Extracted data Block Start

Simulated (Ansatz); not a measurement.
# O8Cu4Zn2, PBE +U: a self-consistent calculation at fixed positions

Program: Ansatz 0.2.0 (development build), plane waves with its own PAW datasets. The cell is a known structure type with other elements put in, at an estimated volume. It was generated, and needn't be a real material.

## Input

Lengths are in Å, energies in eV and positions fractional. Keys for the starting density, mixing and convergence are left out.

Extracted data Block End

» **Action item**
Every line above needs to be repeated exactly as shown.

» **Exercise output**
Simulated (Ansatz); not a measurement.
# O8Cu4Zn2, PBE +U: a self-consistent calculation at fixed positions

Program: Ansatz 0.2.0 (development build), plane waves with its own PAW datasets. The cell is a known structure type with other elements put in, at an estimated volume. It was generated, and needn't be a real material.

## Input

Lengths are in Å, energies in eV and positions fractional. Keys for the starting density, mixing and convergence are left out.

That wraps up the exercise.